Data extract Start Marker

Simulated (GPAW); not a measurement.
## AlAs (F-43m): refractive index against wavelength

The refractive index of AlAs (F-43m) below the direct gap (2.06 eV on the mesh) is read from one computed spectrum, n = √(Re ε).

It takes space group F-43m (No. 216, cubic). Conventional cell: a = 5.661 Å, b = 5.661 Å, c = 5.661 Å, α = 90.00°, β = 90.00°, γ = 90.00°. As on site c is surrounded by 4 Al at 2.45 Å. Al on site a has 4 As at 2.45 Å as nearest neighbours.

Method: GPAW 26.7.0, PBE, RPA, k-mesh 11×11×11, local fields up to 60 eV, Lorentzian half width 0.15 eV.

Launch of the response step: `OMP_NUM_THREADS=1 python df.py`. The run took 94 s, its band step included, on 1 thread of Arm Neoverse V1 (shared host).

Data extract End Marker

§ **Required action**
Keeping every word in place, restate the entries above.

§ **Reply**
Simulated (GPAW); not a measurement.
## AlAs (F-43m): refractive index against wavelength

The refractive index of AlAs (F-43m) below the direct gap (2.06 eV on the mesh) is read from one computed spectrum, n = √(Re ε).

It takes space group F-43m (No. 216, cubic). Conventional cell: a = 5.661 Å, b = 5.661 Å, c = 5.661 Å, α = 90.00°, β = 90.00°, γ = 90.00°. As on site c is surrounded by 4 Al at 2.45 Å. Al on site a has 4 As at 2.45 Å as nearest neighbours.

Method: GPAW 26.7.0, PBE, RPA, k-mesh 11×11×11, local fields up to 60 eV, Lorentzian half width 0.15 eV.

Launch of the response step: `OMP_NUM_THREADS=1 python df.py`. The run took 94 s, its band step included, on 1 thread of Arm Neoverse V1 (shared host).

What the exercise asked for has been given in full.